* _Action item_
Give back an exact copy of the lines below, from the first through the line with "One of the inputs;"; please stop there.

---- Information given

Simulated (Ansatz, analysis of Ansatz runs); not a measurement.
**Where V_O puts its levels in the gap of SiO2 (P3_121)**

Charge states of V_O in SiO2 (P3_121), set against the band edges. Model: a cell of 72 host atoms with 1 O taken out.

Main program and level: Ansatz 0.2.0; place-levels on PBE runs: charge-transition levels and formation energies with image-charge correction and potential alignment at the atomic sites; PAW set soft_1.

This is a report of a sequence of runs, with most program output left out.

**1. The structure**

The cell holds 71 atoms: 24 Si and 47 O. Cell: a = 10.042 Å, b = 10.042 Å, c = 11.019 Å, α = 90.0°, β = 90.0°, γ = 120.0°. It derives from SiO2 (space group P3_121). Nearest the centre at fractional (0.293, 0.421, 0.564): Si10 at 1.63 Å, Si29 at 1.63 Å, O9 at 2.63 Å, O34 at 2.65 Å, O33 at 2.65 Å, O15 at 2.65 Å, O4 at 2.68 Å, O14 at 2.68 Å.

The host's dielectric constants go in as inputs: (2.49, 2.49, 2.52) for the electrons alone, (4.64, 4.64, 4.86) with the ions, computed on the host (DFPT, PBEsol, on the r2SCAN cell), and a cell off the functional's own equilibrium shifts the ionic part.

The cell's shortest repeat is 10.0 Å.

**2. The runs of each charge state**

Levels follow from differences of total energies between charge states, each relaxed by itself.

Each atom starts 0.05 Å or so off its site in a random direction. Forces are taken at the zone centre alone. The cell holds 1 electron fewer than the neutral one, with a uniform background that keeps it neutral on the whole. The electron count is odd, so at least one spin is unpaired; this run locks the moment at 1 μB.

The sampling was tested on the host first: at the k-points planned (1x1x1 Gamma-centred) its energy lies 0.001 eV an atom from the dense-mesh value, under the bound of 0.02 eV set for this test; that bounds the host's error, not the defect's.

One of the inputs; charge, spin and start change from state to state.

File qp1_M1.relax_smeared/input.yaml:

--------

* _Answer box_
Simulated (Ansatz, analysis of Ansatz runs); not a measurement.
**Where V_O puts its levels in the gap of SiO2 (P3_121)**

Charge states of V_O in SiO2 (P3_121), set against the band edges. Model: a cell of 72 host atoms with 1 O taken out.

Main program and level: Ansatz 0.2.0; place-levels on PBE runs: charge-transition levels and formation energies with image-charge correction and potential alignment at the atomic sites; PAW set soft_1.

This is a report of a sequence of runs, with most program output left out.

**1. The structure**

The cell holds 71 atoms: 24 Si and 47 O. Cell: a = 10.042 Å, b = 10.042 Å, c = 11.019 Å, α = 90.0°, β = 90.0°, γ = 120.0°. It derives from SiO2 (space group P3_121). Nearest the centre at fractional (0.293, 0.421, 0.564): Si10 at 1.63 Å, Si29 at 1.63 Å, O9 at 2.63 Å, O34 at 2.65 Å, O33 at 2.65 Å, O15 at 2.65 Å, O4 at 2.68 Å, O14 at 2.68 Å.

The host's dielectric constants go in as inputs: (2.49, 2.49, 2.52) for the electrons alone, (4.64, 4.64, 4.86) with the ions, computed on the host (DFPT, PBEsol, on the r2SCAN cell), and a cell off the functional's own equilibrium shifts the ionic part.

The cell's shortest repeat is 10.0 Å.

**2. The runs of each charge state**

Levels follow from differences of total energies between charge states, each relaxed by itself.

Each atom starts 0.05 Å or so off its site in a random direction. Forces are taken at the zone centre alone. The cell holds 1 electron fewer than the neutral one, with a uniform background that keeps it neutral on the whole. The electron count is odd, so at least one spin is unpaired; this run locks the moment at 1 μB.

The sampling was tested on the host first: at the k-points planned (1x1x1 Gamma-centred) its energy lies 0.001 eV an atom from the dense-mesh value, under the bound of 0.02 eV set for this test; that bounds the host's error, not the defect's.

One of the inputs; charge, spin and start change from state to state.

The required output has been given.